━━━━━━━━━━━━━━━━━━━━━━━━━━━━━━
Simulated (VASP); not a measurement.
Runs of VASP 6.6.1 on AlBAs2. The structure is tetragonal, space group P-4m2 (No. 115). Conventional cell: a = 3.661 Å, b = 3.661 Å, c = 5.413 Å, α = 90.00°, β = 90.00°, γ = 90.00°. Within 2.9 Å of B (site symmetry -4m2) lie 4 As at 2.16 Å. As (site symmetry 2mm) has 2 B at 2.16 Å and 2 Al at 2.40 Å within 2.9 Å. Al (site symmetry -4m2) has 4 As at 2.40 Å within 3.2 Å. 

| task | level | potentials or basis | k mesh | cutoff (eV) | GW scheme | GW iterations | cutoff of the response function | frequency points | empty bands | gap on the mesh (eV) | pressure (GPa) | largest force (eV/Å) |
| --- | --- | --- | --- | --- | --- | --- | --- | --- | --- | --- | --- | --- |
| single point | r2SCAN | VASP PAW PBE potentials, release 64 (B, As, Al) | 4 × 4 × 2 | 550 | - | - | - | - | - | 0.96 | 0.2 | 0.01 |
━━━━━━━━━━━━━━━━━━━━━━━━━━━━━━

If a line falls between the first line of the data above and the line holding "force (eV/Å) |", inclusive, retype it exactly; retype no other line.

Simulated (VASP); not a measurement.
Runs of VASP 6.6.1 on AlBAs2. The structure is tetragonal, space group P-4m2 (No. 115). Conventional cell: a = 3.661 Å, b = 3.661 Å, c = 5.413 Å, α = 90.00°, β = 90.00°, γ = 90.00°. Within 2.9 Å of B (site symmetry -4m2) lie 4 As at 2.16 Å. As (site symmetry 2mm) has 2 B at 2.16 Å and 2 Al at 2.40 Å within 2.9 Å. Al (site symmetry -4m2) has 4 As at 2.40 Å within 3.2 Å. 

| task | level | potentials or basis | k mesh | cutoff (eV) | GW scheme | GW iterations | cutoff of the response function | frequency points | empty bands | gap on the mesh (eV) | pressure (GPa) | largest force (eV/Å) |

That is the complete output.